→ Extracted material:
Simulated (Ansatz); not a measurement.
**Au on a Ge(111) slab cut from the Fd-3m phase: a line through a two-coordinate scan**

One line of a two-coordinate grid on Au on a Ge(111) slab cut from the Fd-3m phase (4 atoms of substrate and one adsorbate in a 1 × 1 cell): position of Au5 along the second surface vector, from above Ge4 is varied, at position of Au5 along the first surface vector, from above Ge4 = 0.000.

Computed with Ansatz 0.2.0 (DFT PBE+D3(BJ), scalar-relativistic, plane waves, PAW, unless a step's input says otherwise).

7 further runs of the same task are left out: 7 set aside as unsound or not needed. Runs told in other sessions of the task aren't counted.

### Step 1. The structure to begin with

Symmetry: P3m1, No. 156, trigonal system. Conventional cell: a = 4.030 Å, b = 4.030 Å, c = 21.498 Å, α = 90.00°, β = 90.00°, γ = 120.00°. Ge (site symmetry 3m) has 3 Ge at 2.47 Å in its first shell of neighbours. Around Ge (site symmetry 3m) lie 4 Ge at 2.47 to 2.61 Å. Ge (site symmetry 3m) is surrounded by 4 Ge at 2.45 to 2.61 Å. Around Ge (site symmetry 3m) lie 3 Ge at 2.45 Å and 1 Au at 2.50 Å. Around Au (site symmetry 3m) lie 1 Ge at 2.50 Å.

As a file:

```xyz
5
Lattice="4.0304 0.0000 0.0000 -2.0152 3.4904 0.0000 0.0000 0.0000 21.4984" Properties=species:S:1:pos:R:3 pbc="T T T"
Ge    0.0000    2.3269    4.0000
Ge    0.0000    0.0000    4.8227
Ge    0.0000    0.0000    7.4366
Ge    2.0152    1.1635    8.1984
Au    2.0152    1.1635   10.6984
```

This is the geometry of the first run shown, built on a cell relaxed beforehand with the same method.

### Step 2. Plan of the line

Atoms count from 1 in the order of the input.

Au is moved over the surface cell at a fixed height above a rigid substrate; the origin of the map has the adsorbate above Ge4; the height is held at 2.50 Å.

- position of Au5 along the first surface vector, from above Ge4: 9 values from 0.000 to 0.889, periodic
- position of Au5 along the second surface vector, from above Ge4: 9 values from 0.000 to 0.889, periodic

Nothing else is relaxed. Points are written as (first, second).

→ Assigned task:
Each line from the start of the listing above through the line containing "a two-coordinate scan**" should be copied exactly, please, with no other lines added.

→ Written solution:
Simulated (Ansatz); not a measurement.
**Au on a Ge(111) slab cut from the Fd-3m phase: a line through a two-coordinate scan**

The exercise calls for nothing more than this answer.